Write out again, please, the records below from the first line to the line holding "Question: What pressures", inclusive, and nothing else.

GIVEN DATA START

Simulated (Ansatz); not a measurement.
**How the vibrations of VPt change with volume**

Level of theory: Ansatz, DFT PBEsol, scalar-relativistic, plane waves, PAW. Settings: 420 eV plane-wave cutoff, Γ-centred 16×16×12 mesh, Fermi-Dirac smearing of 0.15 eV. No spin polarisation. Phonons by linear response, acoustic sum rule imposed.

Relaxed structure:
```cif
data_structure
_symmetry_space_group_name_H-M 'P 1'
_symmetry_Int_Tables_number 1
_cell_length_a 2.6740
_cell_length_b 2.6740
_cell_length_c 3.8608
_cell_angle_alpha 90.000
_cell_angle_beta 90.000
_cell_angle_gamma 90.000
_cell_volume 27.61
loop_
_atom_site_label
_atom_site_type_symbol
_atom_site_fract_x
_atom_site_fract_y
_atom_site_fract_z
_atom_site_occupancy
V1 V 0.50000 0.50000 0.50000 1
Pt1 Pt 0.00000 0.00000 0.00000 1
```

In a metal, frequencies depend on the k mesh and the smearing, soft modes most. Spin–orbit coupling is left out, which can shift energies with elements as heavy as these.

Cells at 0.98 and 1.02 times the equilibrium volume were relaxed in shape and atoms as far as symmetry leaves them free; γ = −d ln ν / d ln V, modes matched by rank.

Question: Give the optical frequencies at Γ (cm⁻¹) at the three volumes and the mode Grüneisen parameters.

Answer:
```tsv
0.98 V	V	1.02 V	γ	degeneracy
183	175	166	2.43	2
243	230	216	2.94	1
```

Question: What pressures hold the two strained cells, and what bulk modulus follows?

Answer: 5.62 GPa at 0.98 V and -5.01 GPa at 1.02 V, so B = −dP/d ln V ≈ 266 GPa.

GIVEN DATA END

■ YOUR RESPONSE
Simulated (Ansatz); not a measurement.
**How the vibrations of VPt change with volume**

Level of theory: Ansatz, DFT PBEsol, scalar-relativistic, plane waves, PAW. Settings: 420 eV plane-wave cutoff, Γ-centred 16×16×12 mesh, Fermi-Dirac smearing of 0.15 eV. No spin polarisation. Phonons by linear response, acoustic sum rule imposed.

Relaxed structure:
```cif
data_structure
_symmetry_space_group_name_H-M 'P 1'
_symmetry_Int_Tables_number 1
_cell_length_a 2.6740
_cell_length_b 2.6740
_cell_length_c 3.8608
_cell_angle_alpha 90.000
_cell_angle_beta 90.000
_cell_angle_gamma 90.000
_cell_volume 27.61
loop_
_atom_site_label
_atom_site_type_symbol
_atom_site_fract_x
_atom_site_fract_y
_atom_site_fract_z
_atom_site_occupancy
V1 V 0.50000 0.50000 0.50000 1
Pt1 Pt 0.00000 0.00000 0.00000 1
```

In a metal, frequencies depend on the k mesh and the smearing, soft modes most. Spin–orbit coupling is left out, which can shift energies with elements as heavy as these.

Cells at 0.98 and 1.02 times the equilibrium volume were relaxed in shape and atoms as far as symmetry leaves them free; γ = −d ln ν / d ln V, modes matched by rank.

Question: Give the optical frequencies at Γ (cm⁻¹) at the three volumes and the mode Grüneisen parameters.

Answer:
```tsv
0.98 V	V	1.02 V	γ	degeneracy
183	175	166	2.43	2
243	230	216	2.94	1
```

Question: What pressures hold the two strained cells, and what bulk modulus follows?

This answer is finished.